All the data below should be printed again without a single difference.

### PROVIDED INFORMATION
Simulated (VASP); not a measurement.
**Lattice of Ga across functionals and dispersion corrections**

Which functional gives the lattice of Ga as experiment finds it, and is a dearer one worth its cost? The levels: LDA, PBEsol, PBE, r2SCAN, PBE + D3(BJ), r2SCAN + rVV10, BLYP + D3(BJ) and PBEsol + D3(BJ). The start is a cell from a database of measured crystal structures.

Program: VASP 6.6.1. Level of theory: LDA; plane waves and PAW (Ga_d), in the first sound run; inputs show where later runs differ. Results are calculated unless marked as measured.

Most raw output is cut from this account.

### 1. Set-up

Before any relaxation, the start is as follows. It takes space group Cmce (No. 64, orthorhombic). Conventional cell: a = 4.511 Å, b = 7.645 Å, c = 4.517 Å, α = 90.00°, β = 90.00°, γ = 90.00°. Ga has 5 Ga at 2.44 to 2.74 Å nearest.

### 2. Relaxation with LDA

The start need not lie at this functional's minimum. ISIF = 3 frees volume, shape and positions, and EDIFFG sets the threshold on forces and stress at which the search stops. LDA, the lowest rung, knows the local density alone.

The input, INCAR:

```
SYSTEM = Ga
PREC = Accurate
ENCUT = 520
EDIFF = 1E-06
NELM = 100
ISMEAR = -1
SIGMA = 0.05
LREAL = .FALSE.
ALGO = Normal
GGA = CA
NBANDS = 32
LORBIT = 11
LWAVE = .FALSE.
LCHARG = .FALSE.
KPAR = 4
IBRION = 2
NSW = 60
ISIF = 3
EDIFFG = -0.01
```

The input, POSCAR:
######

### RESPONSE
Simulated (VASP); not a measurement.
**Lattice of Ga across functionals and dispersion corrections**

Which functional gives the lattice of Ga as experiment finds it, and is a dearer one worth its cost? The levels: LDA, PBEsol, PBE, r2SCAN, PBE + D3(BJ), r2SCAN + rVV10, BLYP + D3(BJ) and PBEsol + D3(BJ). The start is a cell from a database of measured crystal structures.

Program: VASP 6.6.1. Level of theory: LDA; plane waves and PAW (Ga_d), in the first sound run; inputs show where later runs differ. Results are calculated unless marked as measured.

Most raw output is cut from this account.

### 1. Set-up

Before any relaxation, the start is as follows. It takes space group Cmce (No. 64, orthorhombic). Conventional cell: a = 4.511 Å, b = 7.645 Å, c = 4.517 Å, α = 90.00°, β = 90.00°, γ = 90.00°. Ga has 5 Ga at 2.44 to 2.74 Å nearest.

### 2. Relaxation with LDA

The start need not lie at this functional's minimum. ISIF = 3 frees volume, shape and positions, and EDIFFG sets the threshold on forces and stress at which the search stops. LDA, the lowest rung, knows the local density alone.

The input, INCAR:

```
SYSTEM = Ga
PREC = Accurate
ENCUT = 520
EDIFF = 1E-06
NELM = 100
ISMEAR = -1
SIGMA = 0.05
LREAL = .FALSE.
ALGO = Normal
GGA = CA
NBANDS = 32
LORBIT = 11
LWAVE = .FALSE.
LCHARG = .FALSE.
KPAR = 4
IBRION = 2
NSW = 60
ISIF = 3
EDIFFG = -0.01
```

The input, POSCAR:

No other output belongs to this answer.